From the records below, set down exactly the lines starting with the line that contains "Measured values to" and going on through the line that contains "Compound: 4-cyanobenzaldehyde radical". Nothing else is wanted.

### [Entries supplied]
◇ ◇ ◇ ◇ ◇
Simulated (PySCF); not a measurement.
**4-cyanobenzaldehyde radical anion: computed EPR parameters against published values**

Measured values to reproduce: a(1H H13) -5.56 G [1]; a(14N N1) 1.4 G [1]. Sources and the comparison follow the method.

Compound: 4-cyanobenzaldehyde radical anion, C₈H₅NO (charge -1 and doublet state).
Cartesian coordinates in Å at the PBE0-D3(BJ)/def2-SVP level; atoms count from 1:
◇ ◇ ◇ ◇ ◇

### [Worked solution]
Measured values to reproduce: a(1H H13) -5.56 G [1]; a(14N N1) 1.4 G [1]. Sources and the comparison follow the method.

Compound: 4-cyanobenzaldehyde radical anion, C₈H₅NO (charge -1 and doublet state).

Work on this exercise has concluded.